■ Data for analysis:

Segment Open

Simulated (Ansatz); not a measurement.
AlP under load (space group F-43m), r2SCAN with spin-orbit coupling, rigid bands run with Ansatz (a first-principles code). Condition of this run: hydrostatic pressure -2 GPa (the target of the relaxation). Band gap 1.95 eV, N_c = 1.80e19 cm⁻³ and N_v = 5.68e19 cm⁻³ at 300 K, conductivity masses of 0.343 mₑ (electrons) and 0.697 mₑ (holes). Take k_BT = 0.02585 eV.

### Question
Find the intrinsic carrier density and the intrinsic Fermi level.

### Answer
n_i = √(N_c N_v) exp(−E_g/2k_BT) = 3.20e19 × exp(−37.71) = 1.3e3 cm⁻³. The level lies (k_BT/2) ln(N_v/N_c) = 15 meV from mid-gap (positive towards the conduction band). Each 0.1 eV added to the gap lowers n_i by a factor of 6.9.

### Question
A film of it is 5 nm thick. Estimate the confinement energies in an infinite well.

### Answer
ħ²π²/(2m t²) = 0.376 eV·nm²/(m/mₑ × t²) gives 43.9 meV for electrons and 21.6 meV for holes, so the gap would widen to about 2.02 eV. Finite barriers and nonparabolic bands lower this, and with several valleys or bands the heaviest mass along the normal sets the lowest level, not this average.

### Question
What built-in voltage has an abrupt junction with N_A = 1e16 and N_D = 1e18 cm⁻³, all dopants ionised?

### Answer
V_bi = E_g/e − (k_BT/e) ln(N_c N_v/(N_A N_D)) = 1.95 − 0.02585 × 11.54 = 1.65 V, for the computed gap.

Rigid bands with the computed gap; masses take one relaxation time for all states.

Segment Closed

■ Work instruction:
Reprint the data above from the opening line to the line holding "V_bi = E_g/e", inclusive, and nothing else.

■ Expected answer:
Simulated (Ansatz); not a measurement.
AlP under load (space group F-43m), r2SCAN with spin-orbit coupling, rigid bands run with Ansatz (a first-principles code). Condition of this run: hydrostatic pressure -2 GPa (the target of the relaxation). Band gap 1.95 eV, N_c = 1.80e19 cm⁻³ and N_v = 5.68e19 cm⁻³ at 300 K, conductivity masses of 0.343 mₑ (electrons) and 0.697 mₑ (holes). Take k_BT = 0.02585 eV.

### Question
Find the intrinsic carrier density and the intrinsic Fermi level.

### Answer
n_i = √(N_c N_v) exp(−E_g/2k_BT) = 3.20e19 × exp(−37.71) = 1.3e3 cm⁻³. The level lies (k_BT/2) ln(N_v/N_c) = 15 meV from mid-gap (positive towards the conduction band). Each 0.1 eV added to the gap lowers n_i by a factor of 6.9.

### Question
A film of it is 5 nm thick. Estimate the confinement energies in an infinite well.

### Answer
ħ²π²/(2m t²) = 0.376 eV·nm²/(m/mₑ × t²) gives 43.9 meV for electrons and 21.6 meV for holes, so the gap would widen to about 2.02 eV. Finite barriers and nonparabolic bands lower this, and with several valleys or bands the heaviest mass along the normal sets the lowest level, not this average.

### Question
What built-in voltage has an abrupt junction with N_A = 1e16 and N_D = 1e18 cm⁻³, all dopants ionised?

### Answer
V_bi = E_g/e − (k_BT/e) ln(N_c N_v/(N_A N_D)) = 1.95 − 0.02585 × 11.54 = 1.65 V, for the computed gap.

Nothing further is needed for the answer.